— Work item —
Within the listing below, the lines to output run from the one containing "System: Pa⁺ (Z" through the one containing "### Describe it and give its main numbers."; copy them exactly and nothing else.

— Information —
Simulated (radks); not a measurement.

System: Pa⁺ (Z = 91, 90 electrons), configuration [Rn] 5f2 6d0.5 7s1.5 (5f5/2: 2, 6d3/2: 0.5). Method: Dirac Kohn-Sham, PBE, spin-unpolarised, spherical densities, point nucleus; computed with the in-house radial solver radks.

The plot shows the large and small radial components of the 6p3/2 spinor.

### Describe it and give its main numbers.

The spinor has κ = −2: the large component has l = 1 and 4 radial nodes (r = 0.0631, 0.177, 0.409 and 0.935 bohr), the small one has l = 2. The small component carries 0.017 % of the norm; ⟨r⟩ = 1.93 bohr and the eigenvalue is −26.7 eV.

— Exercise answer —
System: Pa⁺ (Z = 91, 90 electrons), configuration [Rn] 5f2 6d0.5 7s1.5 (5f5/2: 2, 6d3/2: 0.5). Method: Dirac Kohn-Sham, PBE, spin-unpolarised, spherical densities, point nucleus; computed with the in-house radial solver radks.

The plot shows the large and small radial components of the 6p3/2 spinor.

### Describe it and give its main numbers.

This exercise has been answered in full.